- _RECORDS SUPPLIED_
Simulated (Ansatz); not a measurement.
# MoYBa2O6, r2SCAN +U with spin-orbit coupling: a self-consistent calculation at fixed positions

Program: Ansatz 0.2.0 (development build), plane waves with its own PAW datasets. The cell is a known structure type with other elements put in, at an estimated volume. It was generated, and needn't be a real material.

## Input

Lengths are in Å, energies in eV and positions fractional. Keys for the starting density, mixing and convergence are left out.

- _WORK TASK_
The full set of entries above has to be restated exactly.

- _WRITTEN REPLY_
Simulated (Ansatz); not a measurement.
# MoYBa2O6, r2SCAN +U with spin-orbit coupling: a self-consistent calculation at fixed positions

Program: Ansatz 0.2.0 (development build), plane waves with its own PAW datasets. The cell is a known structure type with other elements put in, at an estimated volume. It was generated, and needn't be a real material.

## Input

Lengths are in Å, energies in eV and positions fractional. Keys for the starting density, mixing and convergence are left out.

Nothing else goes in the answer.